Assignment: All lines between the start of the listing below and the line containing "EuCd, cubic, space", inclusive, must be repeated exactly.

Listed records:
......
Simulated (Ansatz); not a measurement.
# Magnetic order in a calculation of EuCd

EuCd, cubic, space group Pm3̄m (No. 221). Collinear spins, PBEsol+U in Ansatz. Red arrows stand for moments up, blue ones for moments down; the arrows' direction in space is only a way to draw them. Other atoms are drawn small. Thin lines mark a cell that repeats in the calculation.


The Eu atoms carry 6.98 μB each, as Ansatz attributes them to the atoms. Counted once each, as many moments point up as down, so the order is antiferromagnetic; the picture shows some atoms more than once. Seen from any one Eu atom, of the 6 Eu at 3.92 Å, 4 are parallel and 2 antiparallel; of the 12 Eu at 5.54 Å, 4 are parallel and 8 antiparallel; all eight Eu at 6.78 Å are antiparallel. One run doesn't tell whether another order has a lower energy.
......

Solution:
Simulated (Ansatz); not a measurement.
# Magnetic order in a calculation of EuCd

EuCd, cubic, space group Pm3̄m (No. 221). Collinear spins, PBEsol+U in Ansatz. Red arrows stand for moments up, blue ones for moments down; the arrows' direction in space is only a way to draw them. Other atoms are drawn small. Thin lines mark a cell that repeats in the calculation.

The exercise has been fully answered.